Task item:
Restate the opening lines of the material below word for word, stopping after the line that contains "These are results".

__________________________________________________

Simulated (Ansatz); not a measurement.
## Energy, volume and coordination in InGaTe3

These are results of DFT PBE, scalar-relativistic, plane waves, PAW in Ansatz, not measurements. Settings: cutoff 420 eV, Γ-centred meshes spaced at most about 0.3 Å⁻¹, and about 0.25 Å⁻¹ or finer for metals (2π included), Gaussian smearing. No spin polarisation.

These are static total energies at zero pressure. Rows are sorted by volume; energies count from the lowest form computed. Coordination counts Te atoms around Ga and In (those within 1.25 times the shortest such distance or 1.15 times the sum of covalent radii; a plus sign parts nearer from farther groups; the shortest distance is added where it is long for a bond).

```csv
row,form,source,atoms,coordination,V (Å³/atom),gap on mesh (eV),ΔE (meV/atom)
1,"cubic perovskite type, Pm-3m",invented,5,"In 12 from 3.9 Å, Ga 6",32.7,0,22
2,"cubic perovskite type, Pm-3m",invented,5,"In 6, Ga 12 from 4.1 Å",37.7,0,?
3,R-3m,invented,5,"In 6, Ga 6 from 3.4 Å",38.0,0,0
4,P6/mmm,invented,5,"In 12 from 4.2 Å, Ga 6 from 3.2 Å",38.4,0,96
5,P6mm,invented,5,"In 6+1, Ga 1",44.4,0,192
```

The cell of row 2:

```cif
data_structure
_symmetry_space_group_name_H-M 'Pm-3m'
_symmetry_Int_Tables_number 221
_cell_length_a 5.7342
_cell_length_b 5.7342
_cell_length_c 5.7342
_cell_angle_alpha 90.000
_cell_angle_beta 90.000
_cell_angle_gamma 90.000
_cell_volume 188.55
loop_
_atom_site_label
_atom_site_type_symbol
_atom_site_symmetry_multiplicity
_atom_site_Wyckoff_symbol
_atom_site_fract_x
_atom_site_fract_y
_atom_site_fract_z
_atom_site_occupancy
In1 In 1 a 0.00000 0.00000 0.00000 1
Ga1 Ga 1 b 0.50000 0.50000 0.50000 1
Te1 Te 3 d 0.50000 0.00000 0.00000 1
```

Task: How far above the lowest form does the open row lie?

__________________________________________________

Reply:
Simulated (Ansatz); not a measurement.
## Energy, volume and coordination in InGaTe3

These are results of DFT PBE, scalar-relativistic, plane waves, PAW in Ansatz, not measurements. Settings: cutoff 420 eV, Γ-centred meshes spaced at most about 0.3 Å⁻¹, and about 0.25 Å⁻¹ or finer for metals (2π included), Gaussian smearing. No spin polarisation.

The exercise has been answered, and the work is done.